ACTION ITEM - For the entries below, the result should be an exact transcription of the lines from the one with "Cell: a measured" up to and including the one with "One atom of each set is listed.", and only those.

DATASET RECORDS -
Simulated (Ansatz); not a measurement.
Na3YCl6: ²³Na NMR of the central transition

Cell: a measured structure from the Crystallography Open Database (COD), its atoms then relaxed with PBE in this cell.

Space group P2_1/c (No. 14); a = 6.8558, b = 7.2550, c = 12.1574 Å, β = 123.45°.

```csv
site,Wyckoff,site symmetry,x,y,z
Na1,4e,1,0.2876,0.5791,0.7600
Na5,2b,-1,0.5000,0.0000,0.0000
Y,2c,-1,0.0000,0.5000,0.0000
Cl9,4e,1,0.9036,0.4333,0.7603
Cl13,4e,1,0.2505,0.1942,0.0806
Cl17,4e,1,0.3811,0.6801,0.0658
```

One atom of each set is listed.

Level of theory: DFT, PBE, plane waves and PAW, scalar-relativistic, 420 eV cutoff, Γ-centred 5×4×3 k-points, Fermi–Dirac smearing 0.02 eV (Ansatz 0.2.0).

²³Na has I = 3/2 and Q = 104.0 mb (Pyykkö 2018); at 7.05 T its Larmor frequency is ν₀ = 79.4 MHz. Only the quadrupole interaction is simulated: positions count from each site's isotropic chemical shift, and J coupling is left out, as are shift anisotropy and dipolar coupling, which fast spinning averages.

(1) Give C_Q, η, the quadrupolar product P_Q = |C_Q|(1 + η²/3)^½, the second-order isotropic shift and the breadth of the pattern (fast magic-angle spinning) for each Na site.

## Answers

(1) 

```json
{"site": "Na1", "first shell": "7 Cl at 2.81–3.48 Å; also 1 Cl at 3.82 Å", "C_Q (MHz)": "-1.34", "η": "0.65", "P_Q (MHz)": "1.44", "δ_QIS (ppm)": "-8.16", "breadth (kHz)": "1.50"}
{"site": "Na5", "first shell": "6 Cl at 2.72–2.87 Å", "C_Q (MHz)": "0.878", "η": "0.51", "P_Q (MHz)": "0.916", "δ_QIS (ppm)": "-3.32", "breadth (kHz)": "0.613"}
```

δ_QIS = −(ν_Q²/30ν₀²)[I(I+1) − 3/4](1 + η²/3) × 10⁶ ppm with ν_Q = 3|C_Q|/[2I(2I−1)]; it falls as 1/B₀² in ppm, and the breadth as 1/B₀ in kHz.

TASK SOLUTION -
Cell: a measured structure from the Crystallography Open Database (COD), its atoms then relaxed with PBE in this cell.

Space group P2_1/c (No. 14); a = 6.8558, b = 7.2550, c = 12.1574 Å, β = 123.45°.

```csv
site,Wyckoff,site symmetry,x,y,z
Na1,4e,1,0.2876,0.5791,0.7600
Na5,2b,-1,0.5000,0.0000,0.0000
Y,2c,-1,0.0000,0.5000,0.0000
Cl9,4e,1,0.9036,0.4333,0.7603
Cl13,4e,1,0.2505,0.1942,0.0806
Cl17,4e,1,0.3811,0.6801,0.0658
```

One atom of each set is listed.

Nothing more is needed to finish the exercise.